§ Assignment: Every entry must be echoed exactly.

§ Data section:
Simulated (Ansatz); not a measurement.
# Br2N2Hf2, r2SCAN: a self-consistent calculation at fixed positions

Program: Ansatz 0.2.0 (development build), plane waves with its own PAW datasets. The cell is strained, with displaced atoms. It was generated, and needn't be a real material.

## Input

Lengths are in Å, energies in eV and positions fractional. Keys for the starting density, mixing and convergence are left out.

§ Exercise output:
Simulated (Ansatz); not a measurement.
# Br2N2Hf2, r2SCAN: a self-consistent calculation at fixed positions

Program: Ansatz 0.2.0 (development build), plane waves with its own PAW datasets. The cell is strained, with displaced atoms. It was generated, and needn't be a real material.

## Input

Lengths are in Å, energies in eV and positions fractional. Keys for the starting density, mixing and convergence are left out.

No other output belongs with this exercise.